Information provided below:

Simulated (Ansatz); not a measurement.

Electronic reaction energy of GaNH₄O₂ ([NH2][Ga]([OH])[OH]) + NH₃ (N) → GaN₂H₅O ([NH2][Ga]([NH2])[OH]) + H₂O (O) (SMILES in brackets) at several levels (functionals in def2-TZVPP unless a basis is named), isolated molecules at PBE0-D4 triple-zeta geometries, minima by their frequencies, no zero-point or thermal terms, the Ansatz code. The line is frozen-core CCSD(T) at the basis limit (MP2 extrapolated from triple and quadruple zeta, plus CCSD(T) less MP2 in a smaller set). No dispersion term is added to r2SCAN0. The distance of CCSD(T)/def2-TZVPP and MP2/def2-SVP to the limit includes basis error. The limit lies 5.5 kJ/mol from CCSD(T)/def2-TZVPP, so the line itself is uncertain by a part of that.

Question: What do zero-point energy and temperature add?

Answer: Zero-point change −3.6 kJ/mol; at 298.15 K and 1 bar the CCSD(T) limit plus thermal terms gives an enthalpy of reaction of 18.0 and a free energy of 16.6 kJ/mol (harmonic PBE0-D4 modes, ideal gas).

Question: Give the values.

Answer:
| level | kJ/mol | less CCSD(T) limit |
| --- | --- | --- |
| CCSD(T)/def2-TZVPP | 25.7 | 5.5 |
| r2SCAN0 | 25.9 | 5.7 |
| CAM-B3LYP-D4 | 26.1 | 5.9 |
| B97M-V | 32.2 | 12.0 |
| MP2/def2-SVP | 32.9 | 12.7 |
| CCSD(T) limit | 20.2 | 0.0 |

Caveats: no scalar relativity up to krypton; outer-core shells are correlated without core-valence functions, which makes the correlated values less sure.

End of Information provided.

# Requirement
Only the lines above starting at the line that holds "32.2 | 12.0 |" and ending at the line that holds "20.2 | 0.0 |" are to be repeated, exactly and in full.

# Written answer
| B97M-V | 32.2 | 12.0 |
| MP2/def2-SVP | 32.9 | 12.7 |
| CCSD(T) limit | 20.2 | 0.0 |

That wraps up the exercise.